** Data for review **
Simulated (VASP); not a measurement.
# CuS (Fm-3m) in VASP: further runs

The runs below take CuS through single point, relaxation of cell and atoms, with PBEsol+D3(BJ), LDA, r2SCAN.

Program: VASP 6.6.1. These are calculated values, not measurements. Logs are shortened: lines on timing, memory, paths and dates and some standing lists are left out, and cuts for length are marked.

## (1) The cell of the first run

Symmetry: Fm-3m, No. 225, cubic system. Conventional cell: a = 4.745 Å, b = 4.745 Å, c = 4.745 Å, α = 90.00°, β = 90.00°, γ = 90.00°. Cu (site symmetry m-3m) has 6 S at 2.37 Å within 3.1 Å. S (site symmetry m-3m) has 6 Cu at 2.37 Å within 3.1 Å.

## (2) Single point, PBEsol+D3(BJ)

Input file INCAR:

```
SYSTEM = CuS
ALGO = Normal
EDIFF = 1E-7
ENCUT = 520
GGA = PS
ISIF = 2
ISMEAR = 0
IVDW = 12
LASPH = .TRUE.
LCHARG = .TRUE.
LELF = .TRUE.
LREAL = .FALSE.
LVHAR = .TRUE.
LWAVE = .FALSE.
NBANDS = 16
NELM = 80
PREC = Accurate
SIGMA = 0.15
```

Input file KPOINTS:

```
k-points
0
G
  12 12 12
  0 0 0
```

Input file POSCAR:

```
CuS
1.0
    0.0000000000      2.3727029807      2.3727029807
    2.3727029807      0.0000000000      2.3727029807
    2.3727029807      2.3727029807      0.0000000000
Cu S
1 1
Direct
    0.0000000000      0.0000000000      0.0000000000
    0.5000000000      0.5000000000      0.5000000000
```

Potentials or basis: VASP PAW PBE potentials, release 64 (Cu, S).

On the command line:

** Action item **
Exact copies of the lines from the start of the data up to the line holding "## (1) The cell of the first run", both included, are all that is needed.

** Expected answer **
Simulated (VASP); not a measurement.
# CuS (Fm-3m) in VASP: further runs

The runs below take CuS through single point, relaxation of cell and atoms, with PBEsol+D3(BJ), LDA, r2SCAN.

Program: VASP 6.6.1. These are calculated values, not measurements. Logs are shortened: lines on timing, memory, paths and dates and some standing lists are left out, and cuts for length are marked.

## (1) The cell of the first run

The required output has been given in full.